*WORK TASK*: Below is some data. Retype exactly the lines starting at the one with "The Th⁵⁺ ion" and ending at the one with "Question: Read the plot.".

*PROVIDED MATERIAL*:
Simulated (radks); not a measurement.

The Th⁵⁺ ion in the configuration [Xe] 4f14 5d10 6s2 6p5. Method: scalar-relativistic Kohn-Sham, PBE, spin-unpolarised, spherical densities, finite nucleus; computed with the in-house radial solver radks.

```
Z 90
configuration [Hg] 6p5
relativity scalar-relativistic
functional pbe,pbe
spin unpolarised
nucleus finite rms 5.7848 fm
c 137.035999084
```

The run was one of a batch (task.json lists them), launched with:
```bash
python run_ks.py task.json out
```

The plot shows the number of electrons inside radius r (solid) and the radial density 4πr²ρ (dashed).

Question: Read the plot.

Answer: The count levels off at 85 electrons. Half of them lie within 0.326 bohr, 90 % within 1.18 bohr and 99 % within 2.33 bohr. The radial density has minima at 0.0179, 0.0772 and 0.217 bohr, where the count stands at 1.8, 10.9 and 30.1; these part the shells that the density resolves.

*YOUR RESPONSE*:
The Th⁵⁺ ion in the configuration [Xe] 4f14 5d10 6s2 6p5. Method: scalar-relativistic Kohn-Sham, PBE, spin-unpolarised, spherical densities, finite nucleus; computed with the in-house radial solver radks.

```
Z 90
configuration [Hg] 6p5
relativity scalar-relativistic
functional pbe,pbe
spin unpolarised
nucleus finite rms 5.7848 fm
c 137.035999084
```

The run was one of a batch (task.json lists them), launched with:
```bash
python run_ks.py task.json out
```

The plot shows the number of electrons inside radius r (solid) and the radial density 4πr²ρ (dashed).

Question: Read the plot.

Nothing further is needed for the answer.